* **WORK TASK**
Below are some records; return all of them exactly as they are.

%%

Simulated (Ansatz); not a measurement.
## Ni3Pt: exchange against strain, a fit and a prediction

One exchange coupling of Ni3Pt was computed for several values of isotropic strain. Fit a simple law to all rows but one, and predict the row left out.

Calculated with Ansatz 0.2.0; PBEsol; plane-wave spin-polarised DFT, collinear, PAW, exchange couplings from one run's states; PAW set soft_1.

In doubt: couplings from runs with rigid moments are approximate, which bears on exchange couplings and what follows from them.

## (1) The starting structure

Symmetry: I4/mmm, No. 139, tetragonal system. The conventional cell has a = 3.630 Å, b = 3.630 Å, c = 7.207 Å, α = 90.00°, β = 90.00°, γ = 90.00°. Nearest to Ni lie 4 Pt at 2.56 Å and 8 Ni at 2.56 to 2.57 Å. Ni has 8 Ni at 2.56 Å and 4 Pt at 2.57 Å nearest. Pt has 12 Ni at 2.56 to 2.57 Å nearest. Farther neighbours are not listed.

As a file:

%%

* **RESPONSE**
Simulated (Ansatz); not a measurement.
## Ni3Pt: exchange against strain, a fit and a prediction

One exchange coupling of Ni3Pt was computed for several values of isotropic strain. Fit a simple law to all rows but one, and predict the row left out.

Calculated with Ansatz 0.2.0; PBEsol; plane-wave spin-polarised DFT, collinear, PAW, exchange couplings from one run's states; PAW set soft_1.

In doubt: couplings from runs with rigid moments are approximate, which bears on exchange couplings and what follows from them.

## (1) The starting structure

Symmetry: I4/mmm, No. 139, tetragonal system. The conventional cell has a = 3.630 Å, b = 3.630 Å, c = 7.207 Å, α = 90.00°, β = 90.00°, γ = 90.00°. Nearest to Ni lie 4 Pt at 2.56 Å and 8 Ni at 2.56 to 2.57 Å. Ni has 8 Ni at 2.56 Å and 4 Pt at 2.57 Å nearest. Pt has 12 Ni at 2.56 to 2.57 Å nearest. Farther neighbours are not listed.

As a file:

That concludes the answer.